Copy verbatim the block of lines in the entries below whose first line contains "B: La (dhcp" and whose last line contains "D: Zn (hcp, Mg". Leave out all other lines.

Segment Start: Material provided

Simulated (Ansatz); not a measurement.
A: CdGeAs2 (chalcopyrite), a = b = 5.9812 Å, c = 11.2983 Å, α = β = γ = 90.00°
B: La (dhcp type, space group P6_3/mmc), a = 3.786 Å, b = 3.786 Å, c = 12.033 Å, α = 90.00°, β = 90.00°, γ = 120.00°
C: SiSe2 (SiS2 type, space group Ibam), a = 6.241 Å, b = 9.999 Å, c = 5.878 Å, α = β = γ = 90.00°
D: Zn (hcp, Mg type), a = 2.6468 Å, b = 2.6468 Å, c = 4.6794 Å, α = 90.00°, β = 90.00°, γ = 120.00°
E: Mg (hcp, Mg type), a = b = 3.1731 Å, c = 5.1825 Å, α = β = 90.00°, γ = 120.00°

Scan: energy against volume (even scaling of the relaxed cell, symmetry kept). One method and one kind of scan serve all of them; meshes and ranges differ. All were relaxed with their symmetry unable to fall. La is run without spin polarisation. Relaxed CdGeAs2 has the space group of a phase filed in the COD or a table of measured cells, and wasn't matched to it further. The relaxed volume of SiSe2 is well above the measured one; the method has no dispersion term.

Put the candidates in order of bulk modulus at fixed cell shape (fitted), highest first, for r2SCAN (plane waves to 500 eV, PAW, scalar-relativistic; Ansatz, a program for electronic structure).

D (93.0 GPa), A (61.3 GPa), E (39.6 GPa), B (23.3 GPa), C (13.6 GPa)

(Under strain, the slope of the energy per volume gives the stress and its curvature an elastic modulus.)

Segment End: Material provided

▶ _Written response_
B: La (dhcp type, space group P6_3/mmc), a = 3.786 Å, b = 3.786 Å, c = 12.033 Å, α = 90.00°, β = 90.00°, γ = 120.00°
C: SiSe2 (SiS2 type, space group Ibam), a = 6.241 Å, b = 9.999 Å, c = 5.878 Å, α = β = γ = 90.00°
D: Zn (hcp, Mg type), a = 2.6468 Å, b = 2.6468 Å, c = 4.6794 Å, α = 90.00°, β = 90.00°, γ = 120.00°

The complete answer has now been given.